→ Material supplied:
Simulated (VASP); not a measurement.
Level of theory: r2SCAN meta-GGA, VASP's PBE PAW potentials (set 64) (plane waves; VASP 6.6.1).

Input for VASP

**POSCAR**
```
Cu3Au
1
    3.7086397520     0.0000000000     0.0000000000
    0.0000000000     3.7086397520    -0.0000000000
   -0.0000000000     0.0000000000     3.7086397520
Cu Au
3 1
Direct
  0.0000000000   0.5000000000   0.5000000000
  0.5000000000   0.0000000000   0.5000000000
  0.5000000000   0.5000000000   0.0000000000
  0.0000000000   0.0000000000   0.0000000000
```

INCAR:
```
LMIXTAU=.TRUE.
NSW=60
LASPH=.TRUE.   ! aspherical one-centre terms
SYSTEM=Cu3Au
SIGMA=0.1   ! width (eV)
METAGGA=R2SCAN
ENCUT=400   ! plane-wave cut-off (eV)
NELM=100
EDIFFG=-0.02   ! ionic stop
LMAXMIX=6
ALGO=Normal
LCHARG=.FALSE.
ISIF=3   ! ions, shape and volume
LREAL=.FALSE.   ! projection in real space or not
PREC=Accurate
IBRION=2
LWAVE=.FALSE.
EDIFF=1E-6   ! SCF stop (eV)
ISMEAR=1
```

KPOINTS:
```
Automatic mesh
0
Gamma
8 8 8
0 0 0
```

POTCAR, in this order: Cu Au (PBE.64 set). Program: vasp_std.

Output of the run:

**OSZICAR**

→ Required action:
Set down the lines of the listing word for word, from its first line through the line containing "Output of the". Both of those lines belong in the answer, and no others do.

→ Reply:
Simulated (VASP); not a measurement.
Level of theory: r2SCAN meta-GGA, VASP's PBE PAW potentials (set 64) (plane waves; VASP 6.6.1).

Input for VASP

**POSCAR**
```
Cu3Au
1
    3.7086397520     0.0000000000     0.0000000000
    0.0000000000     3.7086397520    -0.0000000000
   -0.0000000000     0.0000000000     3.7086397520
Cu Au
3 1
Direct
  0.0000000000   0.5000000000   0.5000000000
  0.5000000000   0.0000000000   0.5000000000
  0.5000000000   0.5000000000   0.0000000000
  0.0000000000   0.0000000000   0.0000000000
```

INCAR:
```
LMIXTAU=.TRUE.
NSW=60
LASPH=.TRUE.   ! aspherical one-centre terms
SYSTEM=Cu3Au
SIGMA=0.1   ! width (eV)
METAGGA=R2SCAN
ENCUT=400   ! plane-wave cut-off (eV)
NELM=100
EDIFFG=-0.02   ! ionic stop
LMAXMIX=6
ALGO=Normal
LCHARG=.FALSE.
ISIF=3   ! ions, shape and volume
LREAL=.FALSE.   ! projection in real space or not
PREC=Accurate
IBRION=2
LWAVE=.FALSE.
EDIFF=1E-6   ! SCF stop (eV)
ISMEAR=1
```

KPOINTS:
```
Automatic mesh
0
Gamma
8 8 8
0 0 0
```

POTCAR, in this order: Cu Au (PBE.64 set). Program: vasp_std.

Output of the run:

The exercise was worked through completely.